Assignment
Replicate the data exactly, every line included.

--------------------------------

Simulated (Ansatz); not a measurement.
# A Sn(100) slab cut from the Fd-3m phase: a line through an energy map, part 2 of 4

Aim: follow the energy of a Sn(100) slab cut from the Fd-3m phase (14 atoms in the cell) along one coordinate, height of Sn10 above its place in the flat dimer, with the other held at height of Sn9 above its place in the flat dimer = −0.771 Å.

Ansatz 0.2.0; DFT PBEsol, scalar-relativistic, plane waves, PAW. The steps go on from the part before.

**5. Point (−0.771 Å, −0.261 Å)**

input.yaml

--------------------------------

Response box
Simulated (Ansatz); not a measurement.
# A Sn(100) slab cut from the Fd-3m phase: a line through an energy map, part 2 of 4

Aim: follow the energy of a Sn(100) slab cut from the Fd-3m phase (14 atoms in the cell) along one coordinate, height of Sn10 above its place in the flat dimer, with the other held at height of Sn9 above its place in the flat dimer = −0.771 Å.

Ansatz 0.2.0; DFT PBEsol, scalar-relativistic, plane waves, PAW. The steps go on from the part before.

**5. Point (−0.771 Å, −0.261 Å)**

input.yaml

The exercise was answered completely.